**Requirement**
Line by line, restate the material exactly.

· · · · ·
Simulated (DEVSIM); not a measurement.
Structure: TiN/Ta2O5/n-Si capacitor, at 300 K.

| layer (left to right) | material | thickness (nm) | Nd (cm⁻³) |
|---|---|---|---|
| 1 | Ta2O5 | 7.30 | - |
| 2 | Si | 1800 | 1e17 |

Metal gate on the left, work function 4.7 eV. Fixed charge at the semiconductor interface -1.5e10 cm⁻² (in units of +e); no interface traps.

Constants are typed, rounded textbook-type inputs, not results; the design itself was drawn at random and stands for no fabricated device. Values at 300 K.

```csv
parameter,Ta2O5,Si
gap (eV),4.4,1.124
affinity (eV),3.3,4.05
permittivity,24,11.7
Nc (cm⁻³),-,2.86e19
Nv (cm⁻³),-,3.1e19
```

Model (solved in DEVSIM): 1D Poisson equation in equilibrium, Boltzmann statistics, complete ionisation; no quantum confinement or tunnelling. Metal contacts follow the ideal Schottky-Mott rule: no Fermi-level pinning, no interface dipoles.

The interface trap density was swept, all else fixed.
· · · · ·

**Exercise answer**
Simulated (DEVSIM); not a measurement.
Structure: TiN/Ta2O5/n-Si capacitor, at 300 K.

| layer (left to right) | material | thickness (nm) | Nd (cm⁻³) |
|---|---|---|---|
| 1 | Ta2O5 | 7.30 | - |
| 2 | Si | 1800 | 1e17 |

Metal gate on the left, work function 4.7 eV. Fixed charge at the semiconductor interface -1.5e10 cm⁻² (in units of +e); no interface traps.

Constants are typed, rounded textbook-type inputs, not results; the design itself was drawn at random and stands for no fabricated device. Values at 300 K.

```csv
parameter,Ta2O5,Si
gap (eV),4.4,1.124
affinity (eV),3.3,4.05
permittivity,24,11.7
Nc (cm⁻³),-,2.86e19
Nv (cm⁻³),-,3.1e19
```

Model (solved in DEVSIM): 1D Poisson equation in equilibrium, Boltzmann statistics, complete ionisation; no quantum confinement or tunnelling. Metal contacts follow the ideal Schottky-Mott rule: no Fermi-level pinning, no interface dipoles.

The interface trap density was swept, all else fixed.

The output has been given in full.